◆ **Requirement**
Restate word for word the lines that begin the listing and end with the line holding "Atoms are numbered in the order listed.".

◆ **Dataset extract**
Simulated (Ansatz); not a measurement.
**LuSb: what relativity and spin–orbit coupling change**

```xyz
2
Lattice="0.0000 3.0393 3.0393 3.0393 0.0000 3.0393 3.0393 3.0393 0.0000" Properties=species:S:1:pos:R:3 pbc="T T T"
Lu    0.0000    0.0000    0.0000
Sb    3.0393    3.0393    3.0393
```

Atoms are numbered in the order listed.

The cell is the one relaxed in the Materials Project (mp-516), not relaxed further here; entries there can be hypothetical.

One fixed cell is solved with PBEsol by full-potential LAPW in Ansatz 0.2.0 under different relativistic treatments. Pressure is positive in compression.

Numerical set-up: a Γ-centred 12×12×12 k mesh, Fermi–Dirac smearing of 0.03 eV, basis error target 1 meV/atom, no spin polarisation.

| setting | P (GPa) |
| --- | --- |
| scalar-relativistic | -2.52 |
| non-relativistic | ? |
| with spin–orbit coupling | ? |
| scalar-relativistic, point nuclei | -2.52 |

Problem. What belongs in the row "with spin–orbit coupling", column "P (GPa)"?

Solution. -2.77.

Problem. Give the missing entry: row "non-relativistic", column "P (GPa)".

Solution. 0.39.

◆ **Problem solution**
Simulated (Ansatz); not a measurement.
**LuSb: what relativity and spin–orbit coupling change**

```xyz
2
Lattice="0.0000 3.0393 3.0393 3.0393 0.0000 3.0393 3.0393 3.0393 0.0000" Properties=species:S:1:pos:R:3 pbc="T T T"
Lu    0.0000    0.0000    0.0000
Sb    3.0393    3.0393    3.0393
```

Atoms are numbered in the order listed.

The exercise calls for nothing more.